=== Brief ===
All records need to be reproduced exactly. Keep every word as it is.

=== Entries supplied ===
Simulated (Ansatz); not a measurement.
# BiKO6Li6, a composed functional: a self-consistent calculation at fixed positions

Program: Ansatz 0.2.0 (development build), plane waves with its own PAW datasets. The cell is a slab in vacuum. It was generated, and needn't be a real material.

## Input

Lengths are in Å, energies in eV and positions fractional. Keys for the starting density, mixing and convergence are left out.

=== Result ===
Simulated (Ansatz); not a measurement.
# BiKO6Li6, a composed functional: a self-consistent calculation at fixed positions

Program: Ansatz 0.2.0 (development build), plane waves with its own PAW datasets. The cell is a slab in vacuum. It was generated, and needn't be a real material.

## Input

Lengths are in Å, energies in eV and positions fractional. Keys for the starting density, mixing and convergence are left out.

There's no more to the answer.